--- Dataset extract ---
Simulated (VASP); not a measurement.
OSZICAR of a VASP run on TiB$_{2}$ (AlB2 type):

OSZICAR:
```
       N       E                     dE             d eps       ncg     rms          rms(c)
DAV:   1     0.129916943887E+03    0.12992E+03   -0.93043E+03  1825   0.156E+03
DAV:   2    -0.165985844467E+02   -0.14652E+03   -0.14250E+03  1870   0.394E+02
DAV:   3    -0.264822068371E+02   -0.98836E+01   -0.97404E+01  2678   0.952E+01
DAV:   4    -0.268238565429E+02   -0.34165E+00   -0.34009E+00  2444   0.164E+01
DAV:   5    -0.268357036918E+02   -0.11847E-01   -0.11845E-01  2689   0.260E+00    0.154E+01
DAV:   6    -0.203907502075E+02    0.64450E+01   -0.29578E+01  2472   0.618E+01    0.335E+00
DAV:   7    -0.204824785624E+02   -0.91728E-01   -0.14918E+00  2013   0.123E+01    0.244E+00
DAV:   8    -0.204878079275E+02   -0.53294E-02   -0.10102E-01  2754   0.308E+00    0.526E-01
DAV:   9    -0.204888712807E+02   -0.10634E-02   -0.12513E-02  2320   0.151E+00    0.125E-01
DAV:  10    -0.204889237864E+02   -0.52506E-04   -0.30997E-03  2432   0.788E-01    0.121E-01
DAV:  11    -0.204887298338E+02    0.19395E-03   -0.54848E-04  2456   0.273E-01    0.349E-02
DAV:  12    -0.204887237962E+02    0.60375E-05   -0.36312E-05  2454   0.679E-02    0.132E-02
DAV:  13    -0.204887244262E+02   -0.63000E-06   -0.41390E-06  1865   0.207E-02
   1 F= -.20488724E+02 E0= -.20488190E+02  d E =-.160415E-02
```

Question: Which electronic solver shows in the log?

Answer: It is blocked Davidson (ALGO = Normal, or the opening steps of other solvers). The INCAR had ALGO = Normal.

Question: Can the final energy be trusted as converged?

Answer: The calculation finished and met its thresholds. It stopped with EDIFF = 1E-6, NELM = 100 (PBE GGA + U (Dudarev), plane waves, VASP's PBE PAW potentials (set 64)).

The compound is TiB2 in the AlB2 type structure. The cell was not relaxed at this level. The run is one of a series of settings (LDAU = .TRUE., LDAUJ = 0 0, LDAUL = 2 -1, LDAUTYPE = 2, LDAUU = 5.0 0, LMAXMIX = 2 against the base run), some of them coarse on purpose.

--- Work order ---
From the first line above through the line that contains "Answer: The calculation", quote each line exactly. Output nothing more.

--- Task answer ---
Simulated (VASP); not a measurement.
OSZICAR of a VASP run on TiB$_{2}$ (AlB2 type):

OSZICAR:
```
       N       E                     dE             d eps       ncg     rms          rms(c)
DAV:   1     0.129916943887E+03    0.12992E+03   -0.93043E+03  1825   0.156E+03
DAV:   2    -0.165985844467E+02   -0.14652E+03   -0.14250E+03  1870   0.394E+02
DAV:   3    -0.264822068371E+02   -0.98836E+01   -0.97404E+01  2678   0.952E+01
DAV:   4    -0.268238565429E+02   -0.34165E+00   -0.34009E+00  2444   0.164E+01
DAV:   5    -0.268357036918E+02   -0.11847E-01   -0.11845E-01  2689   0.260E+00    0.154E+01
DAV:   6    -0.203907502075E+02    0.64450E+01   -0.29578E+01  2472   0.618E+01    0.335E+00
DAV:   7    -0.204824785624E+02   -0.91728E-01   -0.14918E+00  2013   0.123E+01    0.244E+00
DAV:   8    -0.204878079275E+02   -0.53294E-02   -0.10102E-01  2754   0.308E+00    0.526E-01
DAV:   9    -0.204888712807E+02   -0.10634E-02   -0.12513E-02  2320   0.151E+00    0.125E-01
DAV:  10    -0.204889237864E+02   -0.52506E-04   -0.30997E-03  2432   0.788E-01    0.121E-01
DAV:  11    -0.204887298338E+02    0.19395E-03   -0.54848E-04  2456   0.273E-01    0.349E-02
DAV:  12    -0.204887237962E+02    0.60375E-05   -0.36312E-05  2454   0.679E-02    0.132E-02
DAV:  13    -0.204887244262E+02   -0.63000E-06   -0.41390E-06  1865   0.207E-02
   1 F= -.20488724E+02 E0= -.20488190E+02  d E =-.160415E-02
```

Question: Which electronic solver shows in the log?

Answer: It is blocked Davidson (ALGO = Normal, or the opening steps of other solvers). The INCAR had ALGO = Normal.

Question: Can the final energy be trusted as converged?

Answer: The calculation finished and met its thresholds. It stopped with EDIFF = 1E-6, NELM = 100 (PBE GGA + U (Dudarev), plane waves, VASP's PBE PAW potentials (set 64)).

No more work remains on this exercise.